-.-.-

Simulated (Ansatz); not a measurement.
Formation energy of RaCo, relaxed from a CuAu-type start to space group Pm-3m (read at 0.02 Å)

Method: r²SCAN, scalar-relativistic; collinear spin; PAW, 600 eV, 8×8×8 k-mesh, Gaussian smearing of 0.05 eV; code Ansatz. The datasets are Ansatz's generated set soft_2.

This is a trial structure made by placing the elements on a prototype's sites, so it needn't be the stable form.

-.-.-

Retype the records above exactly.

EXPECTED ANSWER —
Simulated (Ansatz); not a measurement.
Formation energy of RaCo, relaxed from a CuAu-type start to space group Pm-3m (read at 0.02 Å)

Method: r²SCAN, scalar-relativistic; collinear spin; PAW, 600 eV, 8×8×8 k-mesh, Gaussian smearing of 0.05 eV; code Ansatz. The datasets are Ansatz's generated set soft_2.

This is a trial structure made by placing the elements on a prototype's sites, so it needn't be the stable form.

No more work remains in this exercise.